◆ ◆ ◆ ◆ ◆

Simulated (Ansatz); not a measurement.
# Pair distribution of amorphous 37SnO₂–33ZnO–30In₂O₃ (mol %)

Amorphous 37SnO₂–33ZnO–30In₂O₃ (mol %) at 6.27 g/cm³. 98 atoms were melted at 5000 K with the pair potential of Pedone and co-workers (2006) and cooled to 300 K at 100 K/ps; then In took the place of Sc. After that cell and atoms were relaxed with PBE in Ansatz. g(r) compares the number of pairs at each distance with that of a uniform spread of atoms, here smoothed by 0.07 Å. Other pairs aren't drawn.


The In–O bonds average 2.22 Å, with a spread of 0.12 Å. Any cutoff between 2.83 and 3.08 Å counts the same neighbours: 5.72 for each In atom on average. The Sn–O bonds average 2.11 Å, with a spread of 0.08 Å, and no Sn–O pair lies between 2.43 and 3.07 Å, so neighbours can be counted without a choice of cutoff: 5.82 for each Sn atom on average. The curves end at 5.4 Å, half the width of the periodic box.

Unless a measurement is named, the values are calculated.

◆ ◆ ◆ ◆ ◆

Give an exact copy of the lines above, from the top of the records to the line that contains "# Pair distribution", taking in both ends.

Simulated (Ansatz); not a measurement.
# Pair distribution of amorphous 37SnO₂–33ZnO–30In₂O₃ (mol %)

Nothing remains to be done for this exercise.